▸ Work item
Each entry needs to be retyped exactly, with nothing added or dropped.

=== Begin Enclosure ===

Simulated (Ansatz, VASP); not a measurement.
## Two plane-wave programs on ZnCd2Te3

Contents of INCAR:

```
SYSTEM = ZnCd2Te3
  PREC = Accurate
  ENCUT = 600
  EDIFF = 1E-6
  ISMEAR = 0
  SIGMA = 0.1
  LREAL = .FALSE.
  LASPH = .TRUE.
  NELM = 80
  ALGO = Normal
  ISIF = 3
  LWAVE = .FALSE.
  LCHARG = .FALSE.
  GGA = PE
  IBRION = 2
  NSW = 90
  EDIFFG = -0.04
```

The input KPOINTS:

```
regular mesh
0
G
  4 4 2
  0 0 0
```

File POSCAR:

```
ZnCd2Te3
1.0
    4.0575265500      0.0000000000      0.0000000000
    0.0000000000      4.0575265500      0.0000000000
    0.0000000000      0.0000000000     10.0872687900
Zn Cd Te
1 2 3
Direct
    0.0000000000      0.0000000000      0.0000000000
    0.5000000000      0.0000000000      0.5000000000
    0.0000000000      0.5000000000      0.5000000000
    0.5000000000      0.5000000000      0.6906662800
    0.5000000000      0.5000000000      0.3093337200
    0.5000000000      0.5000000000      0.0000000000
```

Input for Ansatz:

=== End Enclosure ===

▸ Task output
Simulated (Ansatz, VASP); not a measurement.
## Two plane-wave programs on ZnCd2Te3

Contents of INCAR:

```
SYSTEM = ZnCd2Te3
  PREC = Accurate
  ENCUT = 600
  EDIFF = 1E-6
  ISMEAR = 0
  SIGMA = 0.1
  LREAL = .FALSE.
  LASPH = .TRUE.
  NELM = 80
  ALGO = Normal
  ISIF = 3
  LWAVE = .FALSE.
  LCHARG = .FALSE.
  GGA = PE
  IBRION = 2
  NSW = 90
  EDIFFG = -0.04
```

The input KPOINTS:

```
regular mesh
0
G
  4 4 2
  0 0 0
```

File POSCAR:

```
ZnCd2Te3
1.0
    4.0575265500      0.0000000000      0.0000000000
    0.0000000000      4.0575265500      0.0000000000
    0.0000000000      0.0000000000     10.0872687900
Zn Cd Te
1 2 3
Direct
    0.0000000000      0.0000000000      0.0000000000
    0.5000000000      0.0000000000      0.5000000000
    0.0000000000      0.5000000000      0.5000000000
    0.5000000000      0.5000000000      0.6906662800
    0.5000000000      0.5000000000      0.3093337200
    0.5000000000      0.5000000000      0.0000000000
```

Input for Ansatz:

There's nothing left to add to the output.